## Brief
Of the entries below, restate word for word only the section that runs from the line with "Work out the" to the line with "Species 3: correlation", counting both ends.

## Entries supplied
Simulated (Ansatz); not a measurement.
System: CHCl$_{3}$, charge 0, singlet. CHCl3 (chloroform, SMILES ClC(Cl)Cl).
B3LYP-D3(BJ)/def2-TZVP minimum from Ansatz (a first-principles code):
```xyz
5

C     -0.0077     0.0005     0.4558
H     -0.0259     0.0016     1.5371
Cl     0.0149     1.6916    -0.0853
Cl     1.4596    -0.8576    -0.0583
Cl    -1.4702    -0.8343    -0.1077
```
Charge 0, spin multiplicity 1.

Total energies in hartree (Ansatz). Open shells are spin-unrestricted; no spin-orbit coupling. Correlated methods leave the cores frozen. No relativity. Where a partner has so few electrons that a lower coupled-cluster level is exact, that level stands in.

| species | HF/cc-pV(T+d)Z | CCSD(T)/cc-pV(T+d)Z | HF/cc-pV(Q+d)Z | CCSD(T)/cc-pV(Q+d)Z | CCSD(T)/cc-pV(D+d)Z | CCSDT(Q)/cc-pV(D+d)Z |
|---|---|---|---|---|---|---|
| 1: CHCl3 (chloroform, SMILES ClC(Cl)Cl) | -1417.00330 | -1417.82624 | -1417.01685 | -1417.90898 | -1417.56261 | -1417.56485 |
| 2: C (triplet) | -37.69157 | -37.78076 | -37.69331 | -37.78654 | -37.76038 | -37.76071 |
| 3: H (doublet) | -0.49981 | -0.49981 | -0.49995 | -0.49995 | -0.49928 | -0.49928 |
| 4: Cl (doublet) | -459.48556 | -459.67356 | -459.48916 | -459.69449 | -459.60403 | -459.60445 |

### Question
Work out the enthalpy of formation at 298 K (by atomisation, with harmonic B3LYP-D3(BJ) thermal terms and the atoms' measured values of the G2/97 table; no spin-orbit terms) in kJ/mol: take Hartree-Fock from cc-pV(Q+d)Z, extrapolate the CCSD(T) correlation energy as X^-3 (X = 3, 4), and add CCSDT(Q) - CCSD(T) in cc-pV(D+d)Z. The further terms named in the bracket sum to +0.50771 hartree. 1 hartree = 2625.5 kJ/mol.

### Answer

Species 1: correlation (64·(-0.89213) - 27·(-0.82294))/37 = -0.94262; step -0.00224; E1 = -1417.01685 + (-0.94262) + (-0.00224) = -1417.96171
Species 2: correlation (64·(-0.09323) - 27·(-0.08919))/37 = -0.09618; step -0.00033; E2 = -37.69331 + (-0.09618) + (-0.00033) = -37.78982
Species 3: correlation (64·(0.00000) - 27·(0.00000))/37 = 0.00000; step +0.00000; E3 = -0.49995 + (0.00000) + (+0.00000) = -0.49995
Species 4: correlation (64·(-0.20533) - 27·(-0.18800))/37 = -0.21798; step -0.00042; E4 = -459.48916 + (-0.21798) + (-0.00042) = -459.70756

## Task response
Work out the enthalpy of formation at 298 K (by atomisation, with harmonic B3LYP-D3(BJ) thermal terms and the atoms' measured values of the G2/97 table; no spin-orbit terms) in kJ/mol: take Hartree-Fock from cc-pV(Q+d)Z, extrapolate the CCSD(T) correlation energy as X^-3 (X = 3, 4), and add CCSDT(Q) - CCSD(T) in cc-pV(D+d)Z. The further terms named in the bracket sum to +0.50771 hartree. 1 hartree = 2625.5 kJ/mol.

### Answer

Species 1: correlation (64·(-0.89213) - 27·(-0.82294))/37 = -0.94262; step -0.00224; E1 = -1417.01685 + (-0.94262) + (-0.00224) = -1417.96171
Species 2: correlation (64·(-0.09323) - 27·(-0.08919))/37 = -0.09618; step -0.00033; E2 = -37.69331 + (-0.09618) + (-0.00033) = -37.78982
Species 3: correlation (64·(0.00000) - 27·(0.00000))/37 = 0.00000; step +0.00000; E3 = -0.49995 + (0.00000) + (+0.00000) = -0.49995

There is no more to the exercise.